#####
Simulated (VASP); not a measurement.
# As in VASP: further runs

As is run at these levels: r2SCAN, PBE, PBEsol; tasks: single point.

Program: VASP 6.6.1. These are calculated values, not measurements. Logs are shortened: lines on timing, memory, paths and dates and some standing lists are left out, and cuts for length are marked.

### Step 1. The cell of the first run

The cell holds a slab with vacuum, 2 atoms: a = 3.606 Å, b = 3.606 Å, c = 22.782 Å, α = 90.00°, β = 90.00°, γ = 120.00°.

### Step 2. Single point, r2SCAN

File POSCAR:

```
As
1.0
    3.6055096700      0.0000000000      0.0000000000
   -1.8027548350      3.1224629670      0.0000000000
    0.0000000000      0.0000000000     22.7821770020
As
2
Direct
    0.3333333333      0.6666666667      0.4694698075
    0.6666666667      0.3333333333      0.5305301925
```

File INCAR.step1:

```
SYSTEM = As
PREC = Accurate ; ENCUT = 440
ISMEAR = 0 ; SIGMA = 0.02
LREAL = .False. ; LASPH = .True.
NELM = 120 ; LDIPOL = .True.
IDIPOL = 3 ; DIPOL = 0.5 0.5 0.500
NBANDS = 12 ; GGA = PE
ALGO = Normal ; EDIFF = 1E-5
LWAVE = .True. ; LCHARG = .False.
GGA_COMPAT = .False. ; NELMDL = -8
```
#####

• REQUIRED ACTION:
Print every entry exactly as written.

• ANSWER SECTION:
Simulated (VASP); not a measurement.
# As in VASP: further runs

As is run at these levels: r2SCAN, PBE, PBEsol; tasks: single point.

Program: VASP 6.6.1. These are calculated values, not measurements. Logs are shortened: lines on timing, memory, paths and dates and some standing lists are left out, and cuts for length are marked.

### Step 1. The cell of the first run

The cell holds a slab with vacuum, 2 atoms: a = 3.606 Å, b = 3.606 Å, c = 22.782 Å, α = 90.00°, β = 90.00°, γ = 120.00°.

### Step 2. Single point, r2SCAN

File POSCAR:

```
As
1.0
    3.6055096700      0.0000000000      0.0000000000
   -1.8027548350      3.1224629670      0.0000000000
    0.0000000000      0.0000000000     22.7821770020
As
2
Direct
    0.3333333333      0.6666666667      0.4694698075
    0.6666666667      0.3333333333      0.5305301925
```

File INCAR.step1:

```
SYSTEM = As
PREC = Accurate ; ENCUT = 440
ISMEAR = 0 ; SIGMA = 0.02
LREAL = .False. ; LASPH = .True.
NELM = 120 ; LDIPOL = .True.
IDIPOL = 3 ; DIPOL = 0.5 0.5 0.500
NBANDS = 12 ; GGA = PE
ALGO = Normal ; EDIFF = 1E-5
LWAVE = .True. ; LCHARG = .False.
GGA_COMPAT = .False. ; NELMDL = -8
```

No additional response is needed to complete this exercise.